Task item ▸
The records that follow must be repeated exactly as they stand.

□ □ □ □ □ □ □
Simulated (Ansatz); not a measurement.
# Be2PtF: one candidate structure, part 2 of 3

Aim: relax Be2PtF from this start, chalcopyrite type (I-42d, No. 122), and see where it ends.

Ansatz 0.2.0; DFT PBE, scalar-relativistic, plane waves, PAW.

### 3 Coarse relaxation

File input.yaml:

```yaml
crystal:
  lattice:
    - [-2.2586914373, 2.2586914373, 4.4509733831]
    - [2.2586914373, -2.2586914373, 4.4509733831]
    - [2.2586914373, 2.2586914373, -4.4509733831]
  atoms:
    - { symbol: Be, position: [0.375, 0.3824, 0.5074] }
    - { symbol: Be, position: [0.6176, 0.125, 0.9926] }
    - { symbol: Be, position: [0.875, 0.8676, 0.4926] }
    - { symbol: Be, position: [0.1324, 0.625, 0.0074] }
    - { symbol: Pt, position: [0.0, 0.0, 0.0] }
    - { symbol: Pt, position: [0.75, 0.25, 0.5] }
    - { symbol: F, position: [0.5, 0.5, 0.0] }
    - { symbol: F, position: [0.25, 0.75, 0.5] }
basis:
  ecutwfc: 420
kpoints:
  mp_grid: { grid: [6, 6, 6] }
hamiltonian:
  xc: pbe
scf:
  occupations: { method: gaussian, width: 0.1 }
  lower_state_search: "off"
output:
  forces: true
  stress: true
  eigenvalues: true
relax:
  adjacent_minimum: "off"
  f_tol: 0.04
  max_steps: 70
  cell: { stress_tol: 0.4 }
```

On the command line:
□ □ □ □ □ □ □

Exercise response ▸
Simulated (Ansatz); not a measurement.
# Be2PtF: one candidate structure, part 2 of 3

Aim: relax Be2PtF from this start, chalcopyrite type (I-42d, No. 122), and see where it ends.

Ansatz 0.2.0; DFT PBE, scalar-relativistic, plane waves, PAW.

### 3 Coarse relaxation

File input.yaml:

```yaml
crystal:
  lattice:
    - [-2.2586914373, 2.2586914373, 4.4509733831]
    - [2.2586914373, -2.2586914373, 4.4509733831]
    - [2.2586914373, 2.2586914373, -4.4509733831]
  atoms:
    - { symbol: Be, position: [0.375, 0.3824, 0.5074] }
    - { symbol: Be, position: [0.6176, 0.125, 0.9926] }
    - { symbol: Be, position: [0.875, 0.8676, 0.4926] }
    - { symbol: Be, position: [0.1324, 0.625, 0.0074] }
    - { symbol: Pt, position: [0.0, 0.0, 0.0] }
    - { symbol: Pt, position: [0.75, 0.25, 0.5] }
    - { symbol: F, position: [0.5, 0.5, 0.0] }
    - { symbol: F, position: [0.25, 0.75, 0.5] }
basis:
  ecutwfc: 420
kpoints:
  mp_grid: { grid: [6, 6, 6] }
hamiltonian:
  xc: pbe
scf:
  occupations: { method: gaussian, width: 0.1 }
  lower_state_search: "off"
output:
  forces: true
  stress: true
  eigenvalues: true
relax:
  adjacent_minimum: "off"
  f_tol: 0.04
  max_steps: 70
  cell: { stress_tol: 0.4 }
```

On the command line:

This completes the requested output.